> _GIVEN ENTRIES_
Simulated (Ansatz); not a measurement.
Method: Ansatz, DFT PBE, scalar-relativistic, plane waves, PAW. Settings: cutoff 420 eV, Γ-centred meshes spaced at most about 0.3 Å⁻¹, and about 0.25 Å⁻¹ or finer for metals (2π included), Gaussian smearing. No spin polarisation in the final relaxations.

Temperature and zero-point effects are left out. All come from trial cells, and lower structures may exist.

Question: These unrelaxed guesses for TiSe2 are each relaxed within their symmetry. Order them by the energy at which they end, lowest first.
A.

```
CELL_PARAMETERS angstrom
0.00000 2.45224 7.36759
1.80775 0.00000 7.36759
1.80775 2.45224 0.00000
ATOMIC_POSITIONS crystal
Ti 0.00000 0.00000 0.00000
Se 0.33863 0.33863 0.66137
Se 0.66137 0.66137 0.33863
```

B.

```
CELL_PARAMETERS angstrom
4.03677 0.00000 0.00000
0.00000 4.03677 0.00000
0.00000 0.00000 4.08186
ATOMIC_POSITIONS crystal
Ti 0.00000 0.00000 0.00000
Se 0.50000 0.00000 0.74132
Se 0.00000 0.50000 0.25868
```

> _ASSIGNMENT_
All records should be returned verbatim, none left out.

> _EXPECTED ANSWER_
Simulated (Ansatz); not a measurement.
Method: Ansatz, DFT PBE, scalar-relativistic, plane waves, PAW. Settings: cutoff 420 eV, Γ-centred meshes spaced at most about 0.3 Å⁻¹, and about 0.25 Å⁻¹ or finer for metals (2π included), Gaussian smearing. No spin polarisation in the final relaxations.

Temperature and zero-point effects are left out. All come from trial cells, and lower structures may exist.

Question: These unrelaxed guesses for TiSe2 are each relaxed within their symmetry. Order them by the energy at which they end, lowest first.
A.

```
CELL_PARAMETERS angstrom
0.00000 2.45224 7.36759
1.80775 0.00000 7.36759
1.80775 2.45224 0.00000
ATOMIC_POSITIONS crystal
Ti 0.00000 0.00000 0.00000
Se 0.33863 0.33863 0.66137
Se 0.66137 0.66137 0.33863
```

B.

```
CELL_PARAMETERS angstrom
4.03677 0.00000 0.00000
0.00000 4.03677 0.00000
0.00000 0.00000 4.08186
ATOMIC_POSITIONS crystal
Ti 0.00000 0.00000 0.00000
Se 0.50000 0.00000 0.74132
Se 0.00000 0.50000 0.25868
```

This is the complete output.